........

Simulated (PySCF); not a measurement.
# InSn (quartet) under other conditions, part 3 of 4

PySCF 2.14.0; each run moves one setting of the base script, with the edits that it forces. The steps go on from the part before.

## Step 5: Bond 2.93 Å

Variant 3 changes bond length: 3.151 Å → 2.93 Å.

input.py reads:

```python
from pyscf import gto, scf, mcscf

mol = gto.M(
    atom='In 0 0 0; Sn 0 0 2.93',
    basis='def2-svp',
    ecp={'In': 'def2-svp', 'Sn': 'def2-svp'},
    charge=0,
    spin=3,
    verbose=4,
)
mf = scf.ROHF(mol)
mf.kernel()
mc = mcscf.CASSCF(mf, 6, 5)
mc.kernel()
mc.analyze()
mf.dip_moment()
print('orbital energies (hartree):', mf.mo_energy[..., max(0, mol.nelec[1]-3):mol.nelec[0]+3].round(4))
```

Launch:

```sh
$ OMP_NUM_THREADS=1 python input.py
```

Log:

........

» **Required action**
Please return exactly the lines from the first line of the material through the one with "## Step 5: Bond 2.93 Å", and no lines after it.

» **Exercise response**
Simulated (PySCF); not a measurement.
# InSn (quartet) under other conditions, part 3 of 4

PySCF 2.14.0; each run moves one setting of the base script, with the edits that it forces. The steps go on from the part before.

## Step 5: Bond 2.93 Å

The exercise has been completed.